▸ TASK ITEM: Everything from the first line of the records to the line containing "Space group C2/c", inclusive, is to be extracted exactly, and nothing more.

▸ LISTED ENTRIES:
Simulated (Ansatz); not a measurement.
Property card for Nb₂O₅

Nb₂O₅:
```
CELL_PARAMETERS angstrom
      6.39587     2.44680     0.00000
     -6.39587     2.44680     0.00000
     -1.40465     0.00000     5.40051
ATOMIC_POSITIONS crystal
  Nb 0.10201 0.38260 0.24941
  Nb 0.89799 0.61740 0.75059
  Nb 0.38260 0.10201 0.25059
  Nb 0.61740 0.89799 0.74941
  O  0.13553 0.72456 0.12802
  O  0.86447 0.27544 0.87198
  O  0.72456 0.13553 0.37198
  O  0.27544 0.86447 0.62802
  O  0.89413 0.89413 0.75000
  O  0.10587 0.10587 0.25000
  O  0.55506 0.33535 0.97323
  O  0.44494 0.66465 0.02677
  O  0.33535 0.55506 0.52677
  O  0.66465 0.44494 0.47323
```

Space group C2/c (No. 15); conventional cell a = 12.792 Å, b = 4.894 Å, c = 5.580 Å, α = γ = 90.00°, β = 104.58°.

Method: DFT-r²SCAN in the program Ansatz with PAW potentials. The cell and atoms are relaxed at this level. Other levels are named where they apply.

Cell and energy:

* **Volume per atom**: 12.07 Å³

▸ TASK RESULT:
Simulated (Ansatz); not a measurement.
Property card for Nb₂O₅

Nb₂O₅:
```
CELL_PARAMETERS angstrom
      6.39587     2.44680     0.00000
     -6.39587     2.44680     0.00000
     -1.40465     0.00000     5.40051
ATOMIC_POSITIONS crystal
  Nb 0.10201 0.38260 0.24941
  Nb 0.89799 0.61740 0.75059
  Nb 0.38260 0.10201 0.25059
  Nb 0.61740 0.89799 0.74941
  O  0.13553 0.72456 0.12802
  O  0.86447 0.27544 0.87198
  O  0.72456 0.13553 0.37198
  O  0.27544 0.86447 0.62802
  O  0.89413 0.89413 0.75000
  O  0.10587 0.10587 0.25000
  O  0.55506 0.33535 0.97323
  O  0.44494 0.66465 0.02677
  O  0.33535 0.55506 0.52677
  O  0.66465 0.44494 0.47323
```

Space group C2/c (No. 15); conventional cell a = 12.792 Å, b = 4.894 Å, c = 5.580 Å, α = γ = 90.00°, β = 104.58°.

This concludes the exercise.